*ACTIVITY*
Up to and including the line with "- Pt–Pt (2.74", return every line from the start of the entries below exactly.

- Opening Delimiter -

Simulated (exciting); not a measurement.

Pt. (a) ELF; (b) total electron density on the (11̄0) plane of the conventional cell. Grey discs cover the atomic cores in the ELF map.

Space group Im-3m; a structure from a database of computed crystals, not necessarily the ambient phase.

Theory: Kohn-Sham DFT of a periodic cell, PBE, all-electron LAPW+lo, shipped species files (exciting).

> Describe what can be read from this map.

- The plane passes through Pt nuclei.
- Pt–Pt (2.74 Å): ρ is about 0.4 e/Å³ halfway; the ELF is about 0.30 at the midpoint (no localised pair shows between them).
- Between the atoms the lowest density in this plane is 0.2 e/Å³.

- Closing Delimiter -

*TASK ANSWER*
Simulated (exciting); not a measurement.

Pt. (a) ELF; (b) total electron density on the (11̄0) plane of the conventional cell. Grey discs cover the atomic cores in the ELF map.

Space group Im-3m; a structure from a database of computed crystals, not necessarily the ambient phase.

Theory: Kohn-Sham DFT of a periodic cell, PBE, all-electron LAPW+lo, shipped species files (exciting).

> Describe what can be read from this map.

- The plane passes through Pt nuclei.
- Pt–Pt (2.74 Å): ρ is about 0.4 e/Å³ halfway; the ELF is about 0.30 at the midpoint (no localised pair shows between them).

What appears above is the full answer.